§ DATASET EXCERPTS
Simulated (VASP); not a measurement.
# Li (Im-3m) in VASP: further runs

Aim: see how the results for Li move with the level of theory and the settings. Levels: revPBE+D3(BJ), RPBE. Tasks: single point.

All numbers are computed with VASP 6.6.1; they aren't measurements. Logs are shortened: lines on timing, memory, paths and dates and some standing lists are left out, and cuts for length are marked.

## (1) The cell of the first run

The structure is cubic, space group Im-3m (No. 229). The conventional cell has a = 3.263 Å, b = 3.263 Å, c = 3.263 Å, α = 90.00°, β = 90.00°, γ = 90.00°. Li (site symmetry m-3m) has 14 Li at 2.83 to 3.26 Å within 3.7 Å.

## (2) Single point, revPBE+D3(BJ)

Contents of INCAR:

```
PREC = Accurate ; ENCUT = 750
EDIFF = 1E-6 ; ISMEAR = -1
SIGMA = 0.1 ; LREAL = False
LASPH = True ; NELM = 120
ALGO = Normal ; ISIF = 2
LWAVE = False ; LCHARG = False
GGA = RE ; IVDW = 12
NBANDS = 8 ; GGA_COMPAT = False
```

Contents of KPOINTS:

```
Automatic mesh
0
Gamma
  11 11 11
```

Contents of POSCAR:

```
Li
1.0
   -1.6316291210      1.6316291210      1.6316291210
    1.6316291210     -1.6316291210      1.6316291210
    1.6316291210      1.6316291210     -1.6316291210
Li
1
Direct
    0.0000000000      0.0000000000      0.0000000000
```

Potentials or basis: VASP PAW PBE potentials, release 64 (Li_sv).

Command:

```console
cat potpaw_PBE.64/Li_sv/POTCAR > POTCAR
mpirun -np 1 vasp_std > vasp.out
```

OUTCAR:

§ WORK INSTRUCTION
Return, exactly, the lines from the first line of the records above to the line containing "Potentials or basis: VASP", both included.

§ EXERCISE SOLUTION
Simulated (VASP); not a measurement.
# Li (Im-3m) in VASP: further runs

Aim: see how the results for Li move with the level of theory and the settings. Levels: revPBE+D3(BJ), RPBE. Tasks: single point.

All numbers are computed with VASP 6.6.1; they aren't measurements. Logs are shortened: lines on timing, memory, paths and dates and some standing lists are left out, and cuts for length are marked.

## (1) The cell of the first run

The structure is cubic, space group Im-3m (No. 229). The conventional cell has a = 3.263 Å, b = 3.263 Å, c = 3.263 Å, α = 90.00°, β = 90.00°, γ = 90.00°. Li (site symmetry m-3m) has 14 Li at 2.83 to 3.26 Å within 3.7 Å.

## (2) Single point, revPBE+D3(BJ)

Contents of INCAR:

```
PREC = Accurate ; ENCUT = 750
EDIFF = 1E-6 ; ISMEAR = -1
SIGMA = 0.1 ; LREAL = False
LASPH = True ; NELM = 120
ALGO = Normal ; ISIF = 2
LWAVE = False ; LCHARG = False
GGA = RE ; IVDW = 12
NBANDS = 8 ; GGA_COMPAT = False
```

Contents of KPOINTS:

```
Automatic mesh
0
Gamma
  11 11 11
```

Contents of POSCAR:

```
Li
1.0
   -1.6316291210      1.6316291210      1.6316291210
    1.6316291210     -1.6316291210      1.6316291210
    1.6316291210      1.6316291210     -1.6316291210
Li
1
Direct
    0.0000000000      0.0000000000      0.0000000000
```

Potentials or basis: VASP PAW PBE potentials, release 64 (Li_sv).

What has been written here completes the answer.